* Work task *
Copy out the data below verbatim.

* Record extracts *
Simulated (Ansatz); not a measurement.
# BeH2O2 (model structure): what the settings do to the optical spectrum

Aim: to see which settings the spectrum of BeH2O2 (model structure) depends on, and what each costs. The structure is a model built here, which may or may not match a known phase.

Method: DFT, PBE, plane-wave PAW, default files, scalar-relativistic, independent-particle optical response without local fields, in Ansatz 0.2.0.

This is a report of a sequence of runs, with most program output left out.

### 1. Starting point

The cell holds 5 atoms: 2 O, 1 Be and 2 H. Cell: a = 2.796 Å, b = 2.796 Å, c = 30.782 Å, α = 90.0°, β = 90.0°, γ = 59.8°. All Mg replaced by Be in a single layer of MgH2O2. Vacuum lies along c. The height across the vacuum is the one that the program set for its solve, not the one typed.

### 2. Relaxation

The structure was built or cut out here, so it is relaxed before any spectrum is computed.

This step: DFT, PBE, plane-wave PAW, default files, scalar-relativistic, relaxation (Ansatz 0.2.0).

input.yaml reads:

* Task response *
Simulated (Ansatz); not a measurement.
# BeH2O2 (model structure): what the settings do to the optical spectrum

Aim: to see which settings the spectrum of BeH2O2 (model structure) depends on, and what each costs. The structure is a model built here, which may or may not match a known phase.

Method: DFT, PBE, plane-wave PAW, default files, scalar-relativistic, independent-particle optical response without local fields, in Ansatz 0.2.0.

This is a report of a sequence of runs, with most program output left out.

### 1. Starting point

The cell holds 5 atoms: 2 O, 1 Be and 2 H. Cell: a = 2.796 Å, b = 2.796 Å, c = 30.782 Å, α = 90.0°, β = 90.0°, γ = 59.8°. All Mg replaced by Be in a single layer of MgH2O2. Vacuum lies along c. The height across the vacuum is the one that the program set for its solve, not the one typed.

### 2. Relaxation

The structure was built or cut out here, so it is relaxed before any spectrum is computed.

This step: DFT, PBE, plane-wave PAW, default files, scalar-relativistic, relaxation (Ansatz 0.2.0).

input.yaml reads:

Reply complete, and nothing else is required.